- Work order: Print the listing exactly.

- Stored data:

Start of Block

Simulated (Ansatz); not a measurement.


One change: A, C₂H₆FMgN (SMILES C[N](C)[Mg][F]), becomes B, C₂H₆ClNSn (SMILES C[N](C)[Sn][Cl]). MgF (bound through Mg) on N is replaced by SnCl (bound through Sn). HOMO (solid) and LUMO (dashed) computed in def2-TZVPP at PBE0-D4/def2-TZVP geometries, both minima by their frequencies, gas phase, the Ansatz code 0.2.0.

End of Block

- Exercise output:
Simulated (Ansatz); not a measurement.


One change: A, C₂H₆FMgN (SMILES C[N](C)[Mg][F]), becomes B, C₂H₆ClNSn (SMILES C[N](C)[Sn][Cl]). MgF (bound through Mg) on N is replaced by SnCl (bound through Sn). HOMO (solid) and LUMO (dashed) computed in def2-TZVPP at PBE0-D4/def2-TZVP geometries, both minima by their frequencies, gas phase, the Ansatz code 0.2.0.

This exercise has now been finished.